# Exercise
Print every record word for word.

# Extracted material
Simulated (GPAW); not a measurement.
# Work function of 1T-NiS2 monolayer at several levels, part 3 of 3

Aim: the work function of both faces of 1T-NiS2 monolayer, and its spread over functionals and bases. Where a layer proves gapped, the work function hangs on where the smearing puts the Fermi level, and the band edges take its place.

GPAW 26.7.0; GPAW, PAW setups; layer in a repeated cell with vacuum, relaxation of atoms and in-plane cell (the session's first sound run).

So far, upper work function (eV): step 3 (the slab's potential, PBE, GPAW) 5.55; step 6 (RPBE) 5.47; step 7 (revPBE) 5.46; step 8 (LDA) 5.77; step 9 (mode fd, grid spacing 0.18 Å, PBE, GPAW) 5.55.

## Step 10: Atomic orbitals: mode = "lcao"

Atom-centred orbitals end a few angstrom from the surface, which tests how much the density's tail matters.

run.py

# Response area
Simulated (GPAW); not a measurement.
# Work function of 1T-NiS2 monolayer at several levels, part 3 of 3

Aim: the work function of both faces of 1T-NiS2 monolayer, and its spread over functionals and bases. Where a layer proves gapped, the work function hangs on where the smearing puts the Fermi level, and the band edges take its place.

GPAW 26.7.0; GPAW, PAW setups; layer in a repeated cell with vacuum, relaxation of atoms and in-plane cell (the session's first sound run).

So far, upper work function (eV): step 3 (the slab's potential, PBE, GPAW) 5.55; step 6 (RPBE) 5.47; step 7 (revPBE) 5.46; step 8 (LDA) 5.77; step 9 (mode fd, grid spacing 0.18 Å, PBE, GPAW) 5.55.

## Step 10: Atomic orbitals: mode = "lcao"

Atom-centred orbitals end a few angstrom from the surface, which tests how much the density's tail matters.

run.py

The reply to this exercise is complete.